※ ※ ※

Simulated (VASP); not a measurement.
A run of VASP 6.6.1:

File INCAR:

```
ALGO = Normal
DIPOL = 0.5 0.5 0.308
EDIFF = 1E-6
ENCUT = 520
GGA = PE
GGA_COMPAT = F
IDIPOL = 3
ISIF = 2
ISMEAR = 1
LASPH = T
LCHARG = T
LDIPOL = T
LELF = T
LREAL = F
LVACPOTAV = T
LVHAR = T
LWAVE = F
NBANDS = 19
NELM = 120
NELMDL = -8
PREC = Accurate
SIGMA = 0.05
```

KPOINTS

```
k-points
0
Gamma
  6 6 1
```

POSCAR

※ ※ ※

__WORK TASK__. Output the entries above exactly, please, with nothing dropped.

__WRITTEN RESPONSE__.
Simulated (VASP); not a measurement.
A run of VASP 6.6.1:

File INCAR:

```
ALGO = Normal
DIPOL = 0.5 0.5 0.308
EDIFF = 1E-6
ENCUT = 520
GGA = PE
GGA_COMPAT = F
IDIPOL = 3
ISIF = 2
ISMEAR = 1
LASPH = T
LCHARG = T
LDIPOL = T
LELF = T
LREAL = F
LVACPOTAV = T
LVHAR = T
LWAVE = F
NBANDS = 19
NELM = 120
NELMDL = -8
PREC = Accurate
SIGMA = 0.05
```

KPOINTS

```
k-points
0
Gamma
  6 6 1
```

POSCAR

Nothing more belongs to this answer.